* **Raw data**:
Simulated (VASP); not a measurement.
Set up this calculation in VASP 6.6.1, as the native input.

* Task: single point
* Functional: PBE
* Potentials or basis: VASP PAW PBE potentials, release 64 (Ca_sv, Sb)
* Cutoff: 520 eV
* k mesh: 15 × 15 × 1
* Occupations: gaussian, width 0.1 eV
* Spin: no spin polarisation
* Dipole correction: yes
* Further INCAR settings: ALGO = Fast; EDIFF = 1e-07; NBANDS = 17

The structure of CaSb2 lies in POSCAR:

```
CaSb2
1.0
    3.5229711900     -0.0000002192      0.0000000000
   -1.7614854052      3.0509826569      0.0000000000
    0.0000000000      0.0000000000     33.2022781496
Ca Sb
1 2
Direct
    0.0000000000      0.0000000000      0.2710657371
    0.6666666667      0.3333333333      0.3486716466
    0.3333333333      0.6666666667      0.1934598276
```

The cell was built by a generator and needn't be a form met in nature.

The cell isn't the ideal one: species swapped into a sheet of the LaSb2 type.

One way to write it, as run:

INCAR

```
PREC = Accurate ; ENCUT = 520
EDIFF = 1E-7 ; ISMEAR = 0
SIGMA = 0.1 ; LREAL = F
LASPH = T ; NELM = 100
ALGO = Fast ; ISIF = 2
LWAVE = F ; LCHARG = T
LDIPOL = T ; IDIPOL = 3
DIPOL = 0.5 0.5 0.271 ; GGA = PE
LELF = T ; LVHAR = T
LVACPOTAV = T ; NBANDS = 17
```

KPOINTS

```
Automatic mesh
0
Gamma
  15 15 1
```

* **Required action**:
Give back the entries above exactly as they are, from their first line through the line that contains "15 × 15 × 1", both included, with nothing else.

* **Response area**:
Simulated (VASP); not a measurement.
Set up this calculation in VASP 6.6.1, as the native input.

* Task: single point
* Functional: PBE
* Potentials or basis: VASP PAW PBE potentials, release 64 (Ca_sv, Sb)
* Cutoff: 520 eV
* k mesh: 15 × 15 × 1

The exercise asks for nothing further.